▶ [EXERCISE]
Give back exactly the first lines of the entries below, through the line with "forms that edge.".

(ENTRIES PROVIDED begins)

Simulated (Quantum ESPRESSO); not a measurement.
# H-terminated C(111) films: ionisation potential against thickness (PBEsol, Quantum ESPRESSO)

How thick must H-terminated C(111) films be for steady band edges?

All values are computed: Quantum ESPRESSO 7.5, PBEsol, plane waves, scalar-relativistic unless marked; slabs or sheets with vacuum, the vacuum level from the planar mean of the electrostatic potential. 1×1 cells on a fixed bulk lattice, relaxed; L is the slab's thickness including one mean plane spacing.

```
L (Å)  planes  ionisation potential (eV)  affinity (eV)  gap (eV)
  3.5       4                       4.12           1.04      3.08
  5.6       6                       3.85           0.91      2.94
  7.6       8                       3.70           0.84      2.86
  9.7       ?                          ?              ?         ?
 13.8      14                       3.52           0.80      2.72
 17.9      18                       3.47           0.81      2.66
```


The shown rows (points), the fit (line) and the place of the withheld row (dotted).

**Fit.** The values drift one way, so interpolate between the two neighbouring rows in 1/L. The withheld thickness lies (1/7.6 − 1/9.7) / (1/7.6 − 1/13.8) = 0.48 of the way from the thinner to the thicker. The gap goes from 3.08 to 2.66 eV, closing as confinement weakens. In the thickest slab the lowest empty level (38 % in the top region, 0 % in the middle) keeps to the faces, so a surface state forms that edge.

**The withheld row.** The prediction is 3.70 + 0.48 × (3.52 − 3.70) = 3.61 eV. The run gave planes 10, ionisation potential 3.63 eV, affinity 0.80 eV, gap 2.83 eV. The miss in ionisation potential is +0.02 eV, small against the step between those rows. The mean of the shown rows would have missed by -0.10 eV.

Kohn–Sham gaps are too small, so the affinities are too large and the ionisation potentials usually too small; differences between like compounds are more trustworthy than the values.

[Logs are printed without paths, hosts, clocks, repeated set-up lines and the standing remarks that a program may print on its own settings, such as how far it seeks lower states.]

(ENTRIES PROVIDED ends)

▶ [EXERCISE SOLUTION]
Simulated (Quantum ESPRESSO); not a measurement.
# H-terminated C(111) films: ionisation potential against thickness (PBEsol, Quantum ESPRESSO)

How thick must H-terminated C(111) films be for steady band edges?

All values are computed: Quantum ESPRESSO 7.5, PBEsol, plane waves, scalar-relativistic unless marked; slabs or sheets with vacuum, the vacuum level from the planar mean of the electrostatic potential. 1×1 cells on a fixed bulk lattice, relaxed; L is the slab's thickness including one mean plane spacing.

```
L (Å)  planes  ionisation potential (eV)  affinity (eV)  gap (eV)
  3.5       4                       4.12           1.04      3.08
  5.6       6                       3.85           0.91      2.94
  7.6       8                       3.70           0.84      2.86
  9.7       ?                          ?              ?         ?
 13.8      14                       3.52           0.80      2.72
 17.9      18                       3.47           0.81      2.66
```


The shown rows (points), the fit (line) and the place of the withheld row (dotted).

**Fit.** The values drift one way, so interpolate between the two neighbouring rows in 1/L. The withheld thickness lies (1/7.6 − 1/9.7) / (1/7.6 − 1/13.8) = 0.48 of the way from the thinner to the thicker. The gap goes from 3.08 to 2.66 eV, closing as confinement weakens. In the thickest slab the lowest empty level (38 % in the top region, 0 % in the middle) keeps to the faces, so a surface state forms that edge.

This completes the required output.